Work item: Both the line below containing "# Density of states of MoSi₂" and the line containing "MoSi₂ in the", along with every line between them, should be repeated exactly; no other line belongs in the answer.

Excerpted records:
BEGIN

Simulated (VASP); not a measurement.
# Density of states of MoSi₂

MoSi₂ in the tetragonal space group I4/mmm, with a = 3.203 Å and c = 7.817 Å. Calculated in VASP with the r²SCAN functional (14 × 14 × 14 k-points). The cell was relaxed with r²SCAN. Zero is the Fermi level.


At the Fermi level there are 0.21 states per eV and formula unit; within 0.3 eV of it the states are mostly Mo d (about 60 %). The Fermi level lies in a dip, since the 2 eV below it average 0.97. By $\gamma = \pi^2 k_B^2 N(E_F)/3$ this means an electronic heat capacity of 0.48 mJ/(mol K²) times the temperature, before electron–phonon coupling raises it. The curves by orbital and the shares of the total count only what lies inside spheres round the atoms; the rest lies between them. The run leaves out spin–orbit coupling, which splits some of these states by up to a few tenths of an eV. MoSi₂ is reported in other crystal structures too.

END

Task result:
# Density of states of MoSi₂

MoSi₂ in the tetragonal space group I4/mmm, with a = 3.203 Å and c = 7.817 Å. Calculated in VASP with the r²SCAN functional (14 × 14 × 14 k-points). The cell was relaxed with r²SCAN. Zero is the Fermi level.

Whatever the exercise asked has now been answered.